▶ **Data records**
# # # #

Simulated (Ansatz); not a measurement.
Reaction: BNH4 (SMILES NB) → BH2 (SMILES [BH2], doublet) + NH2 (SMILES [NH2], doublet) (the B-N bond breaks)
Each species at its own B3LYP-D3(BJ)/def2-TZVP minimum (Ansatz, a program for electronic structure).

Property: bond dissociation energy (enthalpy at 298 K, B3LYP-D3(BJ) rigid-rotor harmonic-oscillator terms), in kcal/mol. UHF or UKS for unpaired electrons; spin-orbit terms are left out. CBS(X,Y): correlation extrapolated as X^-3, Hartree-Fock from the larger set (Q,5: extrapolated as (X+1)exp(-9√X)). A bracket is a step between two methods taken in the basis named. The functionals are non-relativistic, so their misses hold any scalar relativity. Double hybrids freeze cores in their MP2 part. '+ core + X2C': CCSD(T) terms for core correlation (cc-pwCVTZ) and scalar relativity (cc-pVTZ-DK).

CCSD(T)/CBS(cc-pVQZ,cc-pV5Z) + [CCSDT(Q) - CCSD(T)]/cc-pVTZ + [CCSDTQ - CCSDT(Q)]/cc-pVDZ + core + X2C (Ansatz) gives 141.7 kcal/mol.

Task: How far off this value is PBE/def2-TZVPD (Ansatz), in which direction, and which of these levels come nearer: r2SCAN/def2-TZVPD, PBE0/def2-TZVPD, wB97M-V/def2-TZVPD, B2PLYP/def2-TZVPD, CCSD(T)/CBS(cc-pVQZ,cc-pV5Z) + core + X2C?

# # # #

▶ **Assignment**
Transcribe the listing from start to finish, exactly as given.

▶ **Answer space**
Simulated (Ansatz); not a measurement.
Reaction: BNH4 (SMILES NB) → BH2 (SMILES [BH2], doublet) + NH2 (SMILES [NH2], doublet) (the B-N bond breaks)
Each species at its own B3LYP-D3(BJ)/def2-TZVP minimum (Ansatz, a program for electronic structure).

Property: bond dissociation energy (enthalpy at 298 K, B3LYP-D3(BJ) rigid-rotor harmonic-oscillator terms), in kcal/mol. UHF or UKS for unpaired electrons; spin-orbit terms are left out. CBS(X,Y): correlation extrapolated as X^-3, Hartree-Fock from the larger set (Q,5: extrapolated as (X+1)exp(-9√X)). A bracket is a step between two methods taken in the basis named. The functionals are non-relativistic, so their misses hold any scalar relativity. Double hybrids freeze cores in their MP2 part. '+ core + X2C': CCSD(T) terms for core correlation (cc-pwCVTZ) and scalar relativity (cc-pVTZ-DK).

CCSD(T)/CBS(cc-pVQZ,cc-pV5Z) + [CCSDT(Q) - CCSD(T)]/cc-pVTZ + [CCSDTQ - CCSDT(Q)]/cc-pVDZ + core + X2C (Ansatz) gives 141.7 kcal/mol.

Task: How far off this value is PBE/def2-TZVPD (Ansatz), in which direction, and which of these levels come nearer: r2SCAN/def2-TZVPD, PBE0/def2-TZVPD, wB97M-V/def2-TZVPD, B2PLYP/def2-TZVPD, CCSD(T)/CBS(cc-pVQZ,cc-pV5Z) + core + X2C?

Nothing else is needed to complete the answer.